• _Given information_:
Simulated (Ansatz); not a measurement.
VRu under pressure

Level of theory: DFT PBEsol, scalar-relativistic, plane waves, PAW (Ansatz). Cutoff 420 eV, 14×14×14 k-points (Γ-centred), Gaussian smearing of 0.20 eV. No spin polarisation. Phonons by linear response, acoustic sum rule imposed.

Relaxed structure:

• _Work task_: Every entry is to be restated word for word.

• _Task answer_:
Simulated (Ansatz); not a measurement.
VRu under pressure

Level of theory: DFT PBEsol, scalar-relativistic, plane waves, PAW (Ansatz). Cutoff 420 eV, 14×14×14 k-points (Γ-centred), Gaussian smearing of 0.20 eV. No spin polarisation. Phonons by linear response, acoustic sum rule imposed.

Relaxed structure:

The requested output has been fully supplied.